▶ Data for analysis:

++++++++++

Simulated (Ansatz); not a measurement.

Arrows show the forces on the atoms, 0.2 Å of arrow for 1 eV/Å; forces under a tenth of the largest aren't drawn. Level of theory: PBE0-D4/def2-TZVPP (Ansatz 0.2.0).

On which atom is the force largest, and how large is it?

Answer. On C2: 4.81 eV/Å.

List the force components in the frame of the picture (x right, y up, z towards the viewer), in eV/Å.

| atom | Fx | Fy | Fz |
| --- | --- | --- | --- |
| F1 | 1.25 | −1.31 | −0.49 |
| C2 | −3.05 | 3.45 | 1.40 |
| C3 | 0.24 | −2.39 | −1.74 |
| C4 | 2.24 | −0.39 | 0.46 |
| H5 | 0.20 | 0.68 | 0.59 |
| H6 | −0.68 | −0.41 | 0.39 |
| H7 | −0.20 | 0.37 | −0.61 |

++++++++++

▶ Work task:
Return, unchanged, the run of lines above that opens with the line containing "1.25 | −1.31 | −0.49 |" and closes with the line containing "H6 | −0.68 | −0.41 | 0.39 |". Include both.

▶ Response area:
| F1 | 1.25 | −1.31 | −0.49 |
| C2 | −3.05 | 3.45 | 1.40 |
| C3 | 0.24 | −2.39 | −1.74 |
| C4 | 2.24 | −0.39 | 0.46 |
| H5 | 0.20 | 0.68 | 0.59 |
| H6 | −0.68 | −0.41 | 0.39 |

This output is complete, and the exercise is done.